Required action.
Beginning with the first line of the data below, extract each line up to and including the one containing "BN, hexagonal, space". Copy them exactly and add nothing.

Provided information.
===============

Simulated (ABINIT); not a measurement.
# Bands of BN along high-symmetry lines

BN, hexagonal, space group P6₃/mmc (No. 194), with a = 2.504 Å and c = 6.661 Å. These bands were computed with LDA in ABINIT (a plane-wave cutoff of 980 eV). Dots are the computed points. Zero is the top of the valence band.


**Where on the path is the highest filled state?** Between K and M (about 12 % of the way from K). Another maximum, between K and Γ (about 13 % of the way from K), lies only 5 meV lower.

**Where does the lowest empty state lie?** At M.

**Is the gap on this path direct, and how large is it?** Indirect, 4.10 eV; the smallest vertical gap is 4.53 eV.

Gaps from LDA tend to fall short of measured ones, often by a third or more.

===============

Exercise answer.
Simulated (ABINIT); not a measurement.
# Bands of BN along high-symmetry lines

BN, hexagonal, space group P6₃/mmc (No. 194), with a = 2.504 Å and c = 6.661 Å. These bands were computed with LDA in ABINIT (a plane-wave cutoff of 980 eV). Dots are the computed points. Zero is the top of the valence band.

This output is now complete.